▶ [Available data]
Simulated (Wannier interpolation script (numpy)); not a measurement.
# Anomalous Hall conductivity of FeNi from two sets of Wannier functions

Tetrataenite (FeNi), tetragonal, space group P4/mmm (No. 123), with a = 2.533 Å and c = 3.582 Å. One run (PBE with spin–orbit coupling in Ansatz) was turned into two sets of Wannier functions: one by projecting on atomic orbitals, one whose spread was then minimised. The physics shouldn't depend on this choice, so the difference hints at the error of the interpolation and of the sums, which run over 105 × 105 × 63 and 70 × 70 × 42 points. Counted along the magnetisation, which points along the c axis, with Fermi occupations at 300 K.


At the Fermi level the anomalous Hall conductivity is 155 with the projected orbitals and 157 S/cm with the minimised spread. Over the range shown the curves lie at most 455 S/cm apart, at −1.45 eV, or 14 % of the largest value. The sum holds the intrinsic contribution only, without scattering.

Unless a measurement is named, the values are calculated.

▶ [Work item]
Would you restate the material word for word, leaving nothing out?

▶ [Response box]
Simulated (Wannier interpolation script (numpy)); not a measurement.
# Anomalous Hall conductivity of FeNi from two sets of Wannier functions

Tetrataenite (FeNi), tetragonal, space group P4/mmm (No. 123), with a = 2.533 Å and c = 3.582 Å. One run (PBE with spin–orbit coupling in Ansatz) was turned into two sets of Wannier functions: one by projecting on atomic orbitals, one whose spread was then minimised. The physics shouldn't depend on this choice, so the difference hints at the error of the interpolation and of the sums, which run over 105 × 105 × 63 and 70 × 70 × 42 points. Counted along the magnetisation, which points along the c axis, with Fermi occupations at 300 K.


At the Fermi level the anomalous Hall conductivity is 155 with the projected orbitals and 157 S/cm with the minimised spread. Over the range shown the curves lie at most 455 S/cm apart, at −1.45 eV, or 14 % of the largest value. The sum holds the intrinsic contribution only, without scattering.

Unless a measurement is named, the values are calculated.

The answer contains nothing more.